/---

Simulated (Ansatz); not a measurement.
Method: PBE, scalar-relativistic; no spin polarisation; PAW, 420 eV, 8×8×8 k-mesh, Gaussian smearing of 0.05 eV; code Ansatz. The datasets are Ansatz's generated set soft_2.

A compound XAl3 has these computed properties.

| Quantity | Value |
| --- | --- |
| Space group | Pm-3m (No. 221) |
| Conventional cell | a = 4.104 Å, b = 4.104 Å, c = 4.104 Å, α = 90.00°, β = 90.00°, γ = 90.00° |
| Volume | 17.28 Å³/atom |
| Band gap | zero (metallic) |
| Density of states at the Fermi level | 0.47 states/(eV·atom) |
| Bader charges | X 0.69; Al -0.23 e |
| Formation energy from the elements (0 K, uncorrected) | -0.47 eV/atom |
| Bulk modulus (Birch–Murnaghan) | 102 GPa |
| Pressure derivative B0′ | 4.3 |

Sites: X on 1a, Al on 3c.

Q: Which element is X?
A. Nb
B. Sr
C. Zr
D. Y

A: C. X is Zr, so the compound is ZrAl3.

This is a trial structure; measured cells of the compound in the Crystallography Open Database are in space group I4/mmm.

\---

Required action »
Exact copies of the lines from the start of the data up to the line holding "Method: PBE, scalar-relativistic;", both included, are all that is needed.

Written solution »
Simulated (Ansatz); not a measurement.
Method: PBE, scalar-relativistic; no spin polarisation; PAW, 420 eV, 8×8×8 k-mesh, Gaussian smearing of 0.05 eV; code Ansatz. The datasets are Ansatz's generated set soft_2.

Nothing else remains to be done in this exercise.